**Work task:**
Lines to return, exactly: from the line with "a free direction." to the line with "Question: Judge this run." in the entries below, both included.

** Supplied information follows **
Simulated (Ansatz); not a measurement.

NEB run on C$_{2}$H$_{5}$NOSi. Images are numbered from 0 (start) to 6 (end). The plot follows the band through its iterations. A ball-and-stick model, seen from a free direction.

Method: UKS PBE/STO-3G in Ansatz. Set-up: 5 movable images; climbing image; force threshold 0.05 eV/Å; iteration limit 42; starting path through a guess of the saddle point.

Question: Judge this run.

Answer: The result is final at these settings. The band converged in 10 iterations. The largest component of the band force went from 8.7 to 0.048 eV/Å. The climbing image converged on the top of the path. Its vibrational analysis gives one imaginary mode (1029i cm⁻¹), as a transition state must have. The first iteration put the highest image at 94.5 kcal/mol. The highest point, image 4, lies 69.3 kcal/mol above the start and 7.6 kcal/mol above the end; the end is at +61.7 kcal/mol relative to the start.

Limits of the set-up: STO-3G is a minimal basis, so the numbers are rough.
** End of Supplied information **

**Solution:**
NEB run on C$_{2}$H$_{5}$NOSi. Images are numbered from 0 (start) to 6 (end). The plot follows the band through its iterations. A ball-and-stick model, seen from a free direction.

Method: UKS PBE/STO-3G in Ansatz. Set-up: 5 movable images; climbing image; force threshold 0.05 eV/Å; iteration limit 42; starting path through a guess of the saddle point.

Question: Judge this run.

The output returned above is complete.